- **Work request**
Below are some records; output exactly the lines from the line with "Program: Ansatz 0.2.0." to the line with "## (1) Starting point", both ends kept, and nothing more.

- **Supplied material**
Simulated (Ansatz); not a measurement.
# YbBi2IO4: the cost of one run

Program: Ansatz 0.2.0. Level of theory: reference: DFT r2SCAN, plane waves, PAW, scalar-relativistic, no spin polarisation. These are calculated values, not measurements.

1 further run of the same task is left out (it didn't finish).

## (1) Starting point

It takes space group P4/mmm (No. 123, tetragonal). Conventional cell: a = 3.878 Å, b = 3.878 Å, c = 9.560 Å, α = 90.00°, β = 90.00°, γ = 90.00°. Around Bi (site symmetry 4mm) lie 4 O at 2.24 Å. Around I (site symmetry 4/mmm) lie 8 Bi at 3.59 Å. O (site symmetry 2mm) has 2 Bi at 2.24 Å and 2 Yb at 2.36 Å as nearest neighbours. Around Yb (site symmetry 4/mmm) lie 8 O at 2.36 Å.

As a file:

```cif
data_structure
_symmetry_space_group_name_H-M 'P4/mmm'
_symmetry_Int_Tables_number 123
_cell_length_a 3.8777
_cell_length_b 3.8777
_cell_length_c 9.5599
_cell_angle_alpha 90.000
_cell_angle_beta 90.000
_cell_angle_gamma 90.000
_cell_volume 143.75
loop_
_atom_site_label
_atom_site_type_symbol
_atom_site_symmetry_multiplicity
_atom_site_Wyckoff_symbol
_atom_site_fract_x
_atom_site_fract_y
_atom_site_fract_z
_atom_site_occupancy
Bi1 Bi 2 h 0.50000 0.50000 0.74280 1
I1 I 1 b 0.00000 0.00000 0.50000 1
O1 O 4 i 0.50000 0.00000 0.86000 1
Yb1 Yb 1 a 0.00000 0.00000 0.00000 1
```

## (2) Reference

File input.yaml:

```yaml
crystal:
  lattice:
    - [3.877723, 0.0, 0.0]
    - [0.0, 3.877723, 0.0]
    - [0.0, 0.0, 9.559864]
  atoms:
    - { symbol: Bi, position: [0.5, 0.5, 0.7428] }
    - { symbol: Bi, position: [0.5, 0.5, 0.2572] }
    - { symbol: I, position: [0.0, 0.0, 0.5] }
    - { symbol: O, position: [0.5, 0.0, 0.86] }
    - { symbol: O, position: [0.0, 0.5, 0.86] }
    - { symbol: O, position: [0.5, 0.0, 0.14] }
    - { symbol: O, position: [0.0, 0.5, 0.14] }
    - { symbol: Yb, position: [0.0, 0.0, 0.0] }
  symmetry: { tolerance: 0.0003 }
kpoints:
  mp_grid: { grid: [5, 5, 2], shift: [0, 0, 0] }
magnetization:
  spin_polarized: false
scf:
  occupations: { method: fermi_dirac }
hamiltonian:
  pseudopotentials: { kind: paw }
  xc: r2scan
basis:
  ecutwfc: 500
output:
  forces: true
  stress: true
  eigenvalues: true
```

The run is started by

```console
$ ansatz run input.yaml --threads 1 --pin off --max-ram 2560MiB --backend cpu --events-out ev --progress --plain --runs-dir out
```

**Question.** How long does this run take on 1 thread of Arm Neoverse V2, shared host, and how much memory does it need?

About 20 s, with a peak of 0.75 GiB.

- **Response area**
Program: Ansatz 0.2.0. Level of theory: reference: DFT r2SCAN, plane waves, PAW, scalar-relativistic, no spin polarisation. These are calculated values, not measurements.

1 further run of the same task is left out (it didn't finish).

## (1) Starting point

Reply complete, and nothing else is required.